■ ■ ■ ■ ■

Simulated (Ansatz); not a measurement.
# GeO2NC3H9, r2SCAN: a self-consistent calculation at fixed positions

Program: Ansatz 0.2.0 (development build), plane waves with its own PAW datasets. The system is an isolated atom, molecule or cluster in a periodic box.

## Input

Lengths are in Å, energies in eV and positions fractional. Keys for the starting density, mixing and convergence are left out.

■ ■ ■ ■ ■

__WORK TASK__.
Print the whole listing above exactly, please.

__YOUR SOLUTION__.
Simulated (Ansatz); not a measurement.
# GeO2NC3H9, r2SCAN: a self-consistent calculation at fixed positions

Program: Ansatz 0.2.0 (development build), plane waves with its own PAW datasets. The system is an isolated atom, molecule or cluster in a periodic box.

## Input

Lengths are in Å, energies in eV and positions fractional. Keys for the starting density, mixing and convergence are left out.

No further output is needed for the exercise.